Reproduce only the top of the records, down to and including the line containing "3.7 g of hydrous".

##########
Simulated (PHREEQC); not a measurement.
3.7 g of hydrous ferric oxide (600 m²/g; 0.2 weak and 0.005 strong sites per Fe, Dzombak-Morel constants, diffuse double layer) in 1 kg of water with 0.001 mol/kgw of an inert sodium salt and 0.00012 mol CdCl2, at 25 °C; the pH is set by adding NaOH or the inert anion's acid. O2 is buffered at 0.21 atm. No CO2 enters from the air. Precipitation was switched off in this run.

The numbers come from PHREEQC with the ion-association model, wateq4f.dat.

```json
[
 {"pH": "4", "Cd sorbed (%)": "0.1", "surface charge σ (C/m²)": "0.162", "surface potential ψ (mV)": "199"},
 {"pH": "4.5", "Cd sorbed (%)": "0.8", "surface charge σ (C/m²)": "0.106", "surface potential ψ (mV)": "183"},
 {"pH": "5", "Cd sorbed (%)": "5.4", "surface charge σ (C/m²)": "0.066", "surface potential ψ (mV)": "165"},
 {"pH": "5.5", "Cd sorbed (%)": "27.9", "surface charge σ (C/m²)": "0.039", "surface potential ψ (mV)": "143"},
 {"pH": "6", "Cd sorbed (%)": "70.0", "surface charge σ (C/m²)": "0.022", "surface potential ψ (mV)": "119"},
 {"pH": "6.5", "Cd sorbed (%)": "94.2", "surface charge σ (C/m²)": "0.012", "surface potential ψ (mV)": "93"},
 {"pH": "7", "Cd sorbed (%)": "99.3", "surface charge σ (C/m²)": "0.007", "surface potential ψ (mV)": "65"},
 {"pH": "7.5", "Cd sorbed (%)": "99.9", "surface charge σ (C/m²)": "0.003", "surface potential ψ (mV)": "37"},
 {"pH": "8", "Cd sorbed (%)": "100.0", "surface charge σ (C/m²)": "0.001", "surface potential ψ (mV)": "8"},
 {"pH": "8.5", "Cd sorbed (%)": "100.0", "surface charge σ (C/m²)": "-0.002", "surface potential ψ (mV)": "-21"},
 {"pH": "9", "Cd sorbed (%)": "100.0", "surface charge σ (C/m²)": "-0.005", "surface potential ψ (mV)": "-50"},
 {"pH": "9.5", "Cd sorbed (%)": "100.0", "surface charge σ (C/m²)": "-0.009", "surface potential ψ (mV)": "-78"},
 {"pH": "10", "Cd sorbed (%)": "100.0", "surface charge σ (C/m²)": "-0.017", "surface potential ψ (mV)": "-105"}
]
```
##########

• Written response:
Simulated (PHREEQC); not a measurement.
3.7 g of hydrous ferric oxide (600 m²/g; 0.2 weak and 0.005 strong sites per Fe, Dzombak-Morel constants, diffuse double layer) in 1 kg of water with 0.001 mol/kgw of an inert sodium salt and 0.00012 mol CdCl2, at 25 °C; the pH is set by adding NaOH or the inert anion's acid. O2 is buffered at 0.21 atm. No CO2 enters from the air. Precipitation was switched off in this run.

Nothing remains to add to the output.